### Data for review
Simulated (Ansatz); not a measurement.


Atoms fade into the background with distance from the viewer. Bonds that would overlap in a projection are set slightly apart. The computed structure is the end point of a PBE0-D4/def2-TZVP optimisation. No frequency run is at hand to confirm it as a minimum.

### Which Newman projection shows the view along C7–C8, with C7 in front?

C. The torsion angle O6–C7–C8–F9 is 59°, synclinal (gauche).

### Activity
Repeat every line of the data word for word until you have repeated the line that contains "### Which Newman", which is the last one to include.

### Written solution
Simulated (Ansatz); not a measurement.


Atoms fade into the background with distance from the viewer. Bonds that would overlap in a projection are set slightly apart. The computed structure is the end point of a PBE0-D4/def2-TZVP optimisation. No frequency run is at hand to confirm it as a minimum.

### Which Newman projection shows the view along C7–C8, with C7 in front?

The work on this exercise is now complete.